**Work task**
What is needed is an exact retyping of the records below, from the first line through the line that contains "Case: anti-A-type sesquioxide".

**Data supplied**
##########

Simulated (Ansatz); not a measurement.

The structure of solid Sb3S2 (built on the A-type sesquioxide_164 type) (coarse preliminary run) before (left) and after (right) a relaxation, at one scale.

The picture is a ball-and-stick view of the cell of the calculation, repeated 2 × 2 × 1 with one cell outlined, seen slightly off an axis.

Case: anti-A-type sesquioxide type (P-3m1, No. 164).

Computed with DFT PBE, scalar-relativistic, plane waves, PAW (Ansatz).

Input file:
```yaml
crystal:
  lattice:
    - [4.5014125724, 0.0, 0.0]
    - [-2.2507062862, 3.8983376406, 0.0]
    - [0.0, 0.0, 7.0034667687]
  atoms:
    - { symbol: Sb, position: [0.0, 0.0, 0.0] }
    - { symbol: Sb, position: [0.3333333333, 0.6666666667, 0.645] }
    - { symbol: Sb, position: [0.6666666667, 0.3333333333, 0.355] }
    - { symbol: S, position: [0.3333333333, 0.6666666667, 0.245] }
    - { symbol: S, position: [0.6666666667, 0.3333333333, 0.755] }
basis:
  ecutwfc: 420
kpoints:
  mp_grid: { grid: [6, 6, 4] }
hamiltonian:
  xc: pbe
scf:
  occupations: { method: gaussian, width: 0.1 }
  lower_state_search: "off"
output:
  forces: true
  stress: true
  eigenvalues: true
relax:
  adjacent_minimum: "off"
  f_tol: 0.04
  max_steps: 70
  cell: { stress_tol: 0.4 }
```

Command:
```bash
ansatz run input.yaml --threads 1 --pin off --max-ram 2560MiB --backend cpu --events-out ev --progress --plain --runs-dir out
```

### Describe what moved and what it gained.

##########

**Answer section**
Simulated (Ansatz); not a measurement.

The structure of solid Sb3S2 (built on the A-type sesquioxide_164 type) (coarse preliminary run) before (left) and after (right) a relaxation, at one scale.

The picture is a ball-and-stick view of the cell of the calculation, repeated 2 × 2 × 1 with one cell outlined, seen slightly off an axis.

Case: anti-A-type sesquioxide type (P-3m1, No. 164).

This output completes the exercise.